▸ **Work order**
Write each record again exactly as it stands.

*** Data extracts ***
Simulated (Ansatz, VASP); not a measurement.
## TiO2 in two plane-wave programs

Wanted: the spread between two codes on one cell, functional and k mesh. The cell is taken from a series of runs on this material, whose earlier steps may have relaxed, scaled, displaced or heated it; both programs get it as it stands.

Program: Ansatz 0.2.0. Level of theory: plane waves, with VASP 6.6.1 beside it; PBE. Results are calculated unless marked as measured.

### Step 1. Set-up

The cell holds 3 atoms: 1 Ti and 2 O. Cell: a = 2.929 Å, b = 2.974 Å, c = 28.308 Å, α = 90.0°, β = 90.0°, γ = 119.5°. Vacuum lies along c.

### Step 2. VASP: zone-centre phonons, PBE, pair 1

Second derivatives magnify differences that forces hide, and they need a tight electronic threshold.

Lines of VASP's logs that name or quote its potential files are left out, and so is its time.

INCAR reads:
***

▸ **Written response**
Simulated (Ansatz, VASP); not a measurement.
## TiO2 in two plane-wave programs

Wanted: the spread between two codes on one cell, functional and k mesh. The cell is taken from a series of runs on this material, whose earlier steps may have relaxed, scaled, displaced or heated it; both programs get it as it stands.

Program: Ansatz 0.2.0. Level of theory: plane waves, with VASP 6.6.1 beside it; PBE. Results are calculated unless marked as measured.

### Step 1. Set-up

The cell holds 3 atoms: 1 Ti and 2 O. Cell: a = 2.929 Å, b = 2.974 Å, c = 28.308 Å, α = 90.0°, β = 90.0°, γ = 119.5°. Vacuum lies along c.

### Step 2. VASP: zone-centre phonons, PBE, pair 1

Second derivatives magnify differences that forces hide, and they need a tight electronic threshold.

Lines of VASP's logs that name or quote its potential files are left out, and so is its time.

INCAR reads:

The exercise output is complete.